#### Action item
Stop after the line with "A cheap run"; until then, please copy every line of the records word for word from the first.

Content starts

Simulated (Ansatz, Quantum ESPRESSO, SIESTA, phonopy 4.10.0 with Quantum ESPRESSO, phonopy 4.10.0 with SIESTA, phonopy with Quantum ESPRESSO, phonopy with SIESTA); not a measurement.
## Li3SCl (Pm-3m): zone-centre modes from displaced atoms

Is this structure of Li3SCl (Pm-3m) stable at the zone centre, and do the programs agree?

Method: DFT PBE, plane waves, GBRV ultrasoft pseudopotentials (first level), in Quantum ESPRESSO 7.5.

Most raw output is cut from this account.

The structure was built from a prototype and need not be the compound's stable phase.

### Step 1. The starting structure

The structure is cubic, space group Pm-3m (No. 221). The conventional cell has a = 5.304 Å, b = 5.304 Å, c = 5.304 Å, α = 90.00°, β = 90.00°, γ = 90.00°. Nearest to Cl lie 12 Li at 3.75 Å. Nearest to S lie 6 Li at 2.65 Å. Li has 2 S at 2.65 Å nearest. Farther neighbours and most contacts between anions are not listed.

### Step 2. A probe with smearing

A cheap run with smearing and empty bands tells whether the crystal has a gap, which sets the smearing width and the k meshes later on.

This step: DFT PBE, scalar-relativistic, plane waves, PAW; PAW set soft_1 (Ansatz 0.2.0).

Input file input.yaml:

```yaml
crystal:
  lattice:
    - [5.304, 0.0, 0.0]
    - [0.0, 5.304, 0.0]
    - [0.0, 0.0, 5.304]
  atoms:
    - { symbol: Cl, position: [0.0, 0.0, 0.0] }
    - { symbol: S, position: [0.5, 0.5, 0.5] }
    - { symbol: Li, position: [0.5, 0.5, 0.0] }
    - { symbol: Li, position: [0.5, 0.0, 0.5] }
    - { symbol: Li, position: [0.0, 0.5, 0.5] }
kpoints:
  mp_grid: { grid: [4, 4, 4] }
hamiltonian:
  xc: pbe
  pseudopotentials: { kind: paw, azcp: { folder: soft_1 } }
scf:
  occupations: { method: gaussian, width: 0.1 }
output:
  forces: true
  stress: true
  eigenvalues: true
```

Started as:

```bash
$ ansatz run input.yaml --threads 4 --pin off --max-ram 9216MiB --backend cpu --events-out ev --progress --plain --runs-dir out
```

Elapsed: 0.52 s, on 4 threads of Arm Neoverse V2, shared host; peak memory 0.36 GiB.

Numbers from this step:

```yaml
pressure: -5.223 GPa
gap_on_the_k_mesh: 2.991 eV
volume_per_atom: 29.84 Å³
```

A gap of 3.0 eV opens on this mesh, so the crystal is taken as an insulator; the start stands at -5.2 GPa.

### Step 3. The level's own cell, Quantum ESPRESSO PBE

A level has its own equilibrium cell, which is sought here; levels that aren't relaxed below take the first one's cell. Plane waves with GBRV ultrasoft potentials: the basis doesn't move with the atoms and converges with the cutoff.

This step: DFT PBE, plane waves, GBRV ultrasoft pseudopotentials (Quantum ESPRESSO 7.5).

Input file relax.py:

Content ends

#### Task response
Simulated (Ansatz, Quantum ESPRESSO, SIESTA, phonopy 4.10.0 with Quantum ESPRESSO, phonopy 4.10.0 with SIESTA, phonopy with Quantum ESPRESSO, phonopy with SIESTA); not a measurement.
## Li3SCl (Pm-3m): zone-centre modes from displaced atoms

Is this structure of Li3SCl (Pm-3m) stable at the zone centre, and do the programs agree?

Method: DFT PBE, plane waves, GBRV ultrasoft pseudopotentials (first level), in Quantum ESPRESSO 7.5.

Most raw output is cut from this account.

The structure was built from a prototype and need not be the compound's stable phase.

### Step 1. The starting structure

The structure is cubic, space group Pm-3m (No. 221). The conventional cell has a = 5.304 Å, b = 5.304 Å, c = 5.304 Å, α = 90.00°, β = 90.00°, γ = 90.00°. Nearest to Cl lie 12 Li at 3.75 Å. Nearest to S lie 6 Li at 2.65 Å. Li has 2 S at 2.65 Å nearest. Farther neighbours and most contacts between anions are not listed.

### Step 2. A probe with smearing

A cheap run with smearing and empty bands tells whether the crystal has a gap, which sets the smearing width and the k meshes later on.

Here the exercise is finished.